Supplied records:
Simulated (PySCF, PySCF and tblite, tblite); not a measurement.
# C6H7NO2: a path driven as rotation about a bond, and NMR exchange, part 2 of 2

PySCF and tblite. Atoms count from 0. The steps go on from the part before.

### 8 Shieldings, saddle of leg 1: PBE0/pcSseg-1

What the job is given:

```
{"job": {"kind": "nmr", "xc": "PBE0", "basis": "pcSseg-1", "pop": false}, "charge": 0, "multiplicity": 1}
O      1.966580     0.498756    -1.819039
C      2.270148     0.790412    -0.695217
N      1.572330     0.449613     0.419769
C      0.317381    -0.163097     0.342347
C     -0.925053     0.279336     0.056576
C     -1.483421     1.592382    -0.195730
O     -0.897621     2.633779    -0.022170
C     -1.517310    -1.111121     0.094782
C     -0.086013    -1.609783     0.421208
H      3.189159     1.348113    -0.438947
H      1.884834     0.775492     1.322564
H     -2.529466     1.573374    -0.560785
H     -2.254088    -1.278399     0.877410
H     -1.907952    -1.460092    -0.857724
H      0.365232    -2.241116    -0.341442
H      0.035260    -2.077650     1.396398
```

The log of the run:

Required action: Write out the full listing without altering anything.

Written response:
Simulated (PySCF, PySCF and tblite, tblite); not a measurement.
# C6H7NO2: a path driven as rotation about a bond, and NMR exchange, part 2 of 2

PySCF and tblite. Atoms count from 0. The steps go on from the part before.

### 8 Shieldings, saddle of leg 1: PBE0/pcSseg-1

What the job is given:

```
{"job": {"kind": "nmr", "xc": "PBE0", "basis": "pcSseg-1", "pop": false}, "charge": 0, "multiplicity": 1}
O      1.966580     0.498756    -1.819039
C      2.270148     0.790412    -0.695217
N      1.572330     0.449613     0.419769
C      0.317381    -0.163097     0.342347
C     -0.925053     0.279336     0.056576
C     -1.483421     1.592382    -0.195730
O     -0.897621     2.633779    -0.022170
C     -1.517310    -1.111121     0.094782
C     -0.086013    -1.609783     0.421208
H      3.189159     1.348113    -0.438947
H      1.884834     0.775492     1.322564
H     -2.529466     1.573374    -0.560785
H     -2.254088    -1.278399     0.877410
H     -1.907952    -1.460092    -0.857724
H      0.365232    -2.241116    -0.341442
H      0.035260    -2.077650     1.396398
```

The log of the run:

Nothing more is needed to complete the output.